Recorded information
-=-=-=-=-
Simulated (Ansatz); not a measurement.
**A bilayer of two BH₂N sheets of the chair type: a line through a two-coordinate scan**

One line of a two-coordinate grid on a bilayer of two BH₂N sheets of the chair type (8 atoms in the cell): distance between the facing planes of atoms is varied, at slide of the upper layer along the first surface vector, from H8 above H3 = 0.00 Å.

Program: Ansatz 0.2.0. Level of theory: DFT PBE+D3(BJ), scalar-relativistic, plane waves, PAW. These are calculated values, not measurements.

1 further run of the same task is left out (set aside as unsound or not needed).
-=-=-=-=-

Required action
All of the entries are to be set down again without alteration.

Written answer
Simulated (Ansatz); not a measurement.
**A bilayer of two BH₂N sheets of the chair type: a line through a two-coordinate scan**

One line of a two-coordinate grid on a bilayer of two BH₂N sheets of the chair type (8 atoms in the cell): distance between the facing planes of atoms is varied, at slide of the upper layer along the first surface vector, from H8 above H3 = 0.00 Å.

Program: Ansatz 0.2.0. Level of theory: DFT PBE+D3(BJ), scalar-relativistic, plane waves, PAW. These are calculated values, not measurements.

1 further run of the same task is left out (set aside as unsound or not needed).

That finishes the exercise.